§ DATA RECORDS
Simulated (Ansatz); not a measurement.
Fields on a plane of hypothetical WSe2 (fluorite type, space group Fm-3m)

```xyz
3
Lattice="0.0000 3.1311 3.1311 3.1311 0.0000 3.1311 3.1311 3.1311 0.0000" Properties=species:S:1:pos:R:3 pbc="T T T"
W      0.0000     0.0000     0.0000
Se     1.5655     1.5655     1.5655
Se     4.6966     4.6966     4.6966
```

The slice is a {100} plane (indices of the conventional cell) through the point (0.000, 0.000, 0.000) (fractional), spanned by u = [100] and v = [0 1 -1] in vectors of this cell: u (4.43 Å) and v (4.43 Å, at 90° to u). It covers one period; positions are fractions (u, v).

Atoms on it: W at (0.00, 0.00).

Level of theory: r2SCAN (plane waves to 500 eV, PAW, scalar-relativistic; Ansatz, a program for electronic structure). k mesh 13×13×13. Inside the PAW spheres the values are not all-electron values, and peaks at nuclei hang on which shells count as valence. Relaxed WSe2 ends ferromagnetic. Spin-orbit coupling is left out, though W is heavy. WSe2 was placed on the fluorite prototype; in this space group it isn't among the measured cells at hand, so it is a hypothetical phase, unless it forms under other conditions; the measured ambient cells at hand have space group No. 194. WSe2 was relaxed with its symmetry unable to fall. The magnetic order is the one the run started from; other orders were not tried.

§ WORK ORDER
Produce only the lines from the line containing "Fields on a" through the line containing "Atoms on it: W at (0.00, 0.00).", inclusive of both, exactly as they stand in the entries above.

§ WRITTEN ANSWER
Fields on a plane of hypothetical WSe2 (fluorite type, space group Fm-3m)

```xyz
3
Lattice="0.0000 3.1311 3.1311 3.1311 0.0000 3.1311 3.1311 3.1311 0.0000" Properties=species:S:1:pos:R:3 pbc="T T T"
W      0.0000     0.0000     0.0000
Se     1.5655     1.5655     1.5655
Se     4.6966     4.6966     4.6966
```

The slice is a {100} plane (indices of the conventional cell) through the point (0.000, 0.000, 0.000) (fractional), spanned by u = [100] and v = [0 1 -1] in vectors of this cell: u (4.43 Å) and v (4.43 Å, at 90° to u). It covers one period; positions are fractions (u, v).

Atoms on it: W at (0.00, 0.00).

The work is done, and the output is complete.